- [ASSIGNED TASK]:
Would you transcribe all of the entries that follow, word for word?

*** DATA EXTRACTS Section Begins ***
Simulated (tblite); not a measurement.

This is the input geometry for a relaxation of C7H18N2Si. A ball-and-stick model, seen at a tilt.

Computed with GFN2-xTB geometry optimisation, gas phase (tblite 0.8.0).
*** DATA EXTRACTS Section Ends ***

- [PROBLEM SOLUTION]:
Simulated (tblite); not a measurement.

This is the input geometry for a relaxation of C7H18N2Si. A ball-and-stick model, seen at a tilt.

Computed with GFN2-xTB geometry optimisation, gas phase (tblite 0.8.0).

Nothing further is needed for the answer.